Segment Start: Excerpted data

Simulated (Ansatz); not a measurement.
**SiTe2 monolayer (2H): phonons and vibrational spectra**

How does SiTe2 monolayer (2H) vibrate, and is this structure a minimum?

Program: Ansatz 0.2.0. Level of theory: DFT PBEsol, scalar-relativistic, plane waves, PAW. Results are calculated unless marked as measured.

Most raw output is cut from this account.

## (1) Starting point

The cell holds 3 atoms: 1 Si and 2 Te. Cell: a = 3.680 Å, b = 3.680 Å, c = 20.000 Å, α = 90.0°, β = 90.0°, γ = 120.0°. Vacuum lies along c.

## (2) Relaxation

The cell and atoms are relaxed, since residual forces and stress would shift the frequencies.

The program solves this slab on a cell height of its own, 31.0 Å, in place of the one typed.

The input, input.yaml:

Segment End: Excerpted data

Reproduce, character for character, only the lines of the preceding data that start at the line with "and vibrational spectra**" and end at the line with "The program solves", both included.

__Response box__:
**SiTe2 monolayer (2H): phonons and vibrational spectra**

How does SiTe2 monolayer (2H) vibrate, and is this structure a minimum?

Program: Ansatz 0.2.0. Level of theory: DFT PBEsol, scalar-relativistic, plane waves, PAW. Results are calculated unless marked as measured.

Most raw output is cut from this account.

## (1) Starting point

The cell holds 3 atoms: 1 Si and 2 Te. Cell: a = 3.680 Å, b = 3.680 Å, c = 20.000 Å, α = 90.0°, β = 90.0°, γ = 120.0°. Vacuum lies along c.

## (2) Relaxation

The cell and atoms are relaxed, since residual forces and stress would shift the frequencies.

The program solves this slab on a cell height of its own, 31.0 Å, in place of the one typed.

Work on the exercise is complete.